* * * *
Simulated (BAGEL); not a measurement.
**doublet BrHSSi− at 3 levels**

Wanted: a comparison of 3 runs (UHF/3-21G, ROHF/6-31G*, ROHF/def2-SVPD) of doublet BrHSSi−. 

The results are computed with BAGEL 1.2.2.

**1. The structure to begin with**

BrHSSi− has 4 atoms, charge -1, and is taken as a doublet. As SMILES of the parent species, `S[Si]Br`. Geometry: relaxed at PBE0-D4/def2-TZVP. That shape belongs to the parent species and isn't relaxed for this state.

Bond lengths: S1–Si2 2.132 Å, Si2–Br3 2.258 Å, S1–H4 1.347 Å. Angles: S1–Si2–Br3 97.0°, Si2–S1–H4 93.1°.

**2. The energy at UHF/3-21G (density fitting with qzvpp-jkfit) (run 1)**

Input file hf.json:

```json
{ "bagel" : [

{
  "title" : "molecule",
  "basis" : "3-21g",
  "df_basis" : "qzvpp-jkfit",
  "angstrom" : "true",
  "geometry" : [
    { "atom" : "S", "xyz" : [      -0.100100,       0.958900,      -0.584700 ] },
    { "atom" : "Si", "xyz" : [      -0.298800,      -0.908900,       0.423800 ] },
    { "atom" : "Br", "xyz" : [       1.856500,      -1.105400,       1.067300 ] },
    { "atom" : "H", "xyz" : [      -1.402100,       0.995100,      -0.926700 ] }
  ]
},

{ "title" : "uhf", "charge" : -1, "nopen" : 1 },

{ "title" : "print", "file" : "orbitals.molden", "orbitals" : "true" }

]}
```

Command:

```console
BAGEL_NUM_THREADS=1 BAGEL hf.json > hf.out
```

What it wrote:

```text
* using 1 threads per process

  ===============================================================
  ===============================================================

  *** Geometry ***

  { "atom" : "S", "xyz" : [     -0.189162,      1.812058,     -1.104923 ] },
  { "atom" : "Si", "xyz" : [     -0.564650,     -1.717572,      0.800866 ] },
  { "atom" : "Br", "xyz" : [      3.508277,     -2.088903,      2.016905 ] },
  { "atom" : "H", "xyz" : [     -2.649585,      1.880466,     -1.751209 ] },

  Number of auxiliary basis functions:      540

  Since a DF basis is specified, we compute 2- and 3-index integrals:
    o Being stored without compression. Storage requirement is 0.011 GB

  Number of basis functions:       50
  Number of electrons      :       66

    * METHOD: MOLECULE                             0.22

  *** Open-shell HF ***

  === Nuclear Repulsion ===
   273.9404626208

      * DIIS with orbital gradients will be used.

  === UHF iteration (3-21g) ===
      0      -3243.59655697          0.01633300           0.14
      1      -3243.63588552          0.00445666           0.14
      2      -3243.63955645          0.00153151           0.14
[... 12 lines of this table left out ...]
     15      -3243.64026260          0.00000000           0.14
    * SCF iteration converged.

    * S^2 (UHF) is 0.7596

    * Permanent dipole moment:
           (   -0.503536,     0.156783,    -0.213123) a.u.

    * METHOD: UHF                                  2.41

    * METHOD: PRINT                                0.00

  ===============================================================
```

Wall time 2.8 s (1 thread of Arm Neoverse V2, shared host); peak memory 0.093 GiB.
* * * *

Please copy, exactly as written, every line in the listing above from the line with "Wanted: a comparison" up to and including the line with "to begin with**".

*Your solution*
Wanted: a comparison of 3 runs (UHF/3-21G, ROHF/6-31G*, ROHF/def2-SVPD) of doublet BrHSSi−. 

The results are computed with BAGEL 1.2.2.

**1. The structure to begin with**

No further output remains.